=== STORED DATA ===
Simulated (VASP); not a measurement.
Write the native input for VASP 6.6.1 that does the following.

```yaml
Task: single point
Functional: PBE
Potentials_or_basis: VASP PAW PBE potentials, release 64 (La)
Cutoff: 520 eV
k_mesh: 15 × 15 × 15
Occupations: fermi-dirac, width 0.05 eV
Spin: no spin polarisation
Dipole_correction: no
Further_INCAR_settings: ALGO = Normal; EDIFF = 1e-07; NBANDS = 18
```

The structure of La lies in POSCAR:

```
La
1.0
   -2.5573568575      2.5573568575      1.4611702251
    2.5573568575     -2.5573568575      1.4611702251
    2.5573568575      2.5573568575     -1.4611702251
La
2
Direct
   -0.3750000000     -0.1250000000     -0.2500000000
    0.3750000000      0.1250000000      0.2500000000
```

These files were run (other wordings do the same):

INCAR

=== WORK REQUEST ===
Every line above should be written out again, unchanged.

=== RESPONSE ===
Simulated (VASP); not a measurement.
Write the native input for VASP 6.6.1 that does the following.

```yaml
Task: single point
Functional: PBE
Potentials_or_basis: VASP PAW PBE potentials, release 64 (La)
Cutoff: 520 eV
k_mesh: 15 × 15 × 15
Occupations: fermi-dirac, width 0.05 eV
Spin: no spin polarisation
Dipole_correction: no
Further_INCAR_settings: ALGO = Normal; EDIFF = 1e-07; NBANDS = 18
```

The structure of La lies in POSCAR:

```
La
1.0
   -2.5573568575      2.5573568575      1.4611702251
    2.5573568575     -2.5573568575      1.4611702251
    2.5573568575      2.5573568575     -1.4611702251
La
2
Direct
   -0.3750000000     -0.1250000000     -0.2500000000
    0.3750000000      0.1250000000      0.2500000000
```

These files were run (other wordings do the same):

INCAR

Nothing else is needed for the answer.